# DATASET
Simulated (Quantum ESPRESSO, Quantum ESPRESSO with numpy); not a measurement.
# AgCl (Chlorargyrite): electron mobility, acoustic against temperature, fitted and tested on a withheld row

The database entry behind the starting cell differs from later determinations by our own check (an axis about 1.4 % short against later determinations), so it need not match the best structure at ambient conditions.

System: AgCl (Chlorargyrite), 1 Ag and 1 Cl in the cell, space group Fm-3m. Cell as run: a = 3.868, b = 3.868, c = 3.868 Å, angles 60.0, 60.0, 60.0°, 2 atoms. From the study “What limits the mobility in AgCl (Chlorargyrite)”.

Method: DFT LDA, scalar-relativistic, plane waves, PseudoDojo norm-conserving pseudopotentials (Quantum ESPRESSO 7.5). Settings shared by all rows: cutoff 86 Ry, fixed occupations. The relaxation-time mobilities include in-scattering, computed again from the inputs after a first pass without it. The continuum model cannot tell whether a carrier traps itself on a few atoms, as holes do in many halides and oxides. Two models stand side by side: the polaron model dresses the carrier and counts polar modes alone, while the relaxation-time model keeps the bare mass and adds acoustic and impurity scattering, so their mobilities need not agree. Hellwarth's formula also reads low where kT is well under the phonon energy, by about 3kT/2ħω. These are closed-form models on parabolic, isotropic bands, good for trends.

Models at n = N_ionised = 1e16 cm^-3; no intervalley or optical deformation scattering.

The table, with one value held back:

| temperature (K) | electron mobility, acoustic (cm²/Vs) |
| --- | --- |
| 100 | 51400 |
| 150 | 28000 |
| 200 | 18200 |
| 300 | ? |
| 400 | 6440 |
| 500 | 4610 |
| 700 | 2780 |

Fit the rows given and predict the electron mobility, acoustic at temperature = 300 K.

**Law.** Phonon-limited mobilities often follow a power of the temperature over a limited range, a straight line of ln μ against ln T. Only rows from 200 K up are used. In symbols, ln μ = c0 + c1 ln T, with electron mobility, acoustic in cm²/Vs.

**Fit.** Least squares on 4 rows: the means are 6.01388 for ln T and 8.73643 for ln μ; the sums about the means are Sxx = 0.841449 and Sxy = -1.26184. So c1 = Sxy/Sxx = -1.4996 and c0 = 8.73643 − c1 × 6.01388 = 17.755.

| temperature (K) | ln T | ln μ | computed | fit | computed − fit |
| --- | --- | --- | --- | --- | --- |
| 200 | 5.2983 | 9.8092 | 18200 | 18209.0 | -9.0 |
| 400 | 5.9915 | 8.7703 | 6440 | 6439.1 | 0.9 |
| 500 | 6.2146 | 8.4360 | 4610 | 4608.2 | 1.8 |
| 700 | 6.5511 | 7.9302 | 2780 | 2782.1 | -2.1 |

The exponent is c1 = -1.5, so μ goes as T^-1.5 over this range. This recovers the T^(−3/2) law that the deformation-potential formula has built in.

# WORK TASK
Taking the records from the top, repeat each line exactly until you have repeated the line that contains "Method: DFT LDA, scalar-relativistic, plane".

# TASK RESPONSE
Simulated (Quantum ESPRESSO, Quantum ESPRESSO with numpy); not a measurement.
# AgCl (Chlorargyrite): electron mobility, acoustic against temperature, fitted and tested on a withheld row

The database entry behind the starting cell differs from later determinations by our own check (an axis about 1.4 % short against later determinations), so it need not match the best structure at ambient conditions.

System: AgCl (Chlorargyrite), 1 Ag and 1 Cl in the cell, space group Fm-3m. Cell as run: a = 3.868, b = 3.868, c = 3.868 Å, angles 60.0, 60.0, 60.0°, 2 atoms. From the study “What limits the mobility in AgCl (Chlorargyrite)”.

Method: DFT LDA, scalar-relativistic, plane waves, PseudoDojo norm-conserving pseudopotentials (Quantum ESPRESSO 7.5). Settings shared by all rows: cutoff 86 Ry, fixed occupations. The relaxation-time mobilities include in-scattering, computed again from the inputs after a first pass without it. The continuum model cannot tell whether a carrier traps itself on a few atoms, as holes do in many halides and oxides. Two models stand side by side: the polaron model dresses the carrier and counts polar modes alone, while the relaxation-time model keeps the bare mass and adds acoustic and impurity scattering, so their mobilities need not agree. Hellwarth's formula also reads low where kT is well under the phonon energy, by about 3kT/2ħω. These are closed-form models on parabolic, isotropic bands, good for trends.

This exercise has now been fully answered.